Task item: Word for word, return the entries listed below.

+++

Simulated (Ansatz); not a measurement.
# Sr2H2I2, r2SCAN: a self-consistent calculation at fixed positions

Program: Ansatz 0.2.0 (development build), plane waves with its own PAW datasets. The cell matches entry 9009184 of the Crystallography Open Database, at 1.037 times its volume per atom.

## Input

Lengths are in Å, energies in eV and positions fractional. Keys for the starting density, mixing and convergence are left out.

+++

Written reply:
Simulated (Ansatz); not a measurement.
# Sr2H2I2, r2SCAN: a self-consistent calculation at fixed positions

Program: Ansatz 0.2.0 (development build), plane waves with its own PAW datasets. The cell matches entry 9009184 of the Crystallography Open Database, at 1.037 times its volume per atom.

## Input

Lengths are in Å, energies in eV and positions fractional. Keys for the starting density, mixing and convergence are left out.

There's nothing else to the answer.